» Assignment: Transcribe the records below exactly as they appear.

*** Supplied records

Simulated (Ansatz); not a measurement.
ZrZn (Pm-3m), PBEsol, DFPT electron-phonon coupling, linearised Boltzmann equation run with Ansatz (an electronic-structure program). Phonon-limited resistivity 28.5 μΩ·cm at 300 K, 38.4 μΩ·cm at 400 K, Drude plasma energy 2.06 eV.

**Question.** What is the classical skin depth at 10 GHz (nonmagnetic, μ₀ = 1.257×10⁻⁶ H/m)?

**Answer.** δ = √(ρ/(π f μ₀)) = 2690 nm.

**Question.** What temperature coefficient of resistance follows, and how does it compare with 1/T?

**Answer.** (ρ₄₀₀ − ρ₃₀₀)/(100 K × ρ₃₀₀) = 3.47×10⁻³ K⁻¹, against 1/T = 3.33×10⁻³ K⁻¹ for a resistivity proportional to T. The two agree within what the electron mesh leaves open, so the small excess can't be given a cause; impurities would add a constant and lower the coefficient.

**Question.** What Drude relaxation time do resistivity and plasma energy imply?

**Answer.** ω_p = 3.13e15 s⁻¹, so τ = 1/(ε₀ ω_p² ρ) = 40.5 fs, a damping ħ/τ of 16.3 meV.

******

» Written solution:
Simulated (Ansatz); not a measurement.
ZrZn (Pm-3m), PBEsol, DFPT electron-phonon coupling, linearised Boltzmann equation run with Ansatz (an electronic-structure program). Phonon-limited resistivity 28.5 μΩ·cm at 300 K, 38.4 μΩ·cm at 400 K, Drude plasma energy 2.06 eV.

**Question.** What is the classical skin depth at 10 GHz (nonmagnetic, μ₀ = 1.257×10⁻⁶ H/m)?

**Answer.** δ = √(ρ/(π f μ₀)) = 2690 nm.

**Question.** What temperature coefficient of resistance follows, and how does it compare with 1/T?

**Answer.** (ρ₄₀₀ − ρ₃₀₀)/(100 K × ρ₃₀₀) = 3.47×10⁻³ K⁻¹, against 1/T = 3.33×10⁻³ K⁻¹ for a resistivity proportional to T. The two agree within what the electron mesh leaves open, so the small excess can't be given a cause; impurities would add a constant and lower the coefficient.

**Question.** What Drude relaxation time do resistivity and plasma energy imply?

**Answer.** ω_p = 3.13e15 s⁻¹, so τ = 1/(ε₀ ω_p² ρ) = 40.5 fs, a damping ħ/τ of 16.3 meV.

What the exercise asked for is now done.